*** Provided data Section Begins ***

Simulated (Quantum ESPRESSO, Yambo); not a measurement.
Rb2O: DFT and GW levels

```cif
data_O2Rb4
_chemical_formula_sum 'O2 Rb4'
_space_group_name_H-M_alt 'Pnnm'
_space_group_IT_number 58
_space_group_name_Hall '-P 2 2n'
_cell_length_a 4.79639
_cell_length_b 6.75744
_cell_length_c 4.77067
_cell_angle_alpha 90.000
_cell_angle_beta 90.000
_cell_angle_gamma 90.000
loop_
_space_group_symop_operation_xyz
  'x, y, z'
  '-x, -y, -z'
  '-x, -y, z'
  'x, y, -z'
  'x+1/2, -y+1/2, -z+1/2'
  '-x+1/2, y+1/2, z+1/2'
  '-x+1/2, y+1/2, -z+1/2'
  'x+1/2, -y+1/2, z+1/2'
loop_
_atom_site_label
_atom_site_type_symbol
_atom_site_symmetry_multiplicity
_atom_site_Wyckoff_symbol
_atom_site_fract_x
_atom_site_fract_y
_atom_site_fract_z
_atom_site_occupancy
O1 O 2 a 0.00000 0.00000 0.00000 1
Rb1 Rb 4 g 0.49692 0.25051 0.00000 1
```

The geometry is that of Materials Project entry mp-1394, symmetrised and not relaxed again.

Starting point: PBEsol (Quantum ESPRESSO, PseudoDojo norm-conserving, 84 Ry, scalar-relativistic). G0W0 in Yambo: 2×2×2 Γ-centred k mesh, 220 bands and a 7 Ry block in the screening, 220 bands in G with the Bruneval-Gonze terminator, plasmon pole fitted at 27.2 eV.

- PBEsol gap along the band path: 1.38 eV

*** Provided data Section Ends ***

Print, from the entries above, the line with "The geometry is", the line with "Starting point: PBEsol" and all lines between them, exactly and with nothing else.

### [Answer section]
The geometry is that of Materials Project entry mp-1394, symmetrised and not relaxed again.

Starting point: PBEsol (Quantum ESPRESSO, PseudoDojo norm-conserving, 84 Ry, scalar-relativistic). G0W0 in Yambo: 2×2×2 Γ-centred k mesh, 220 bands and a 7 Ry block in the screening, 220 bands in G with the Bruneval-Gonze terminator, plasmon pole fitted at 27.2 eV.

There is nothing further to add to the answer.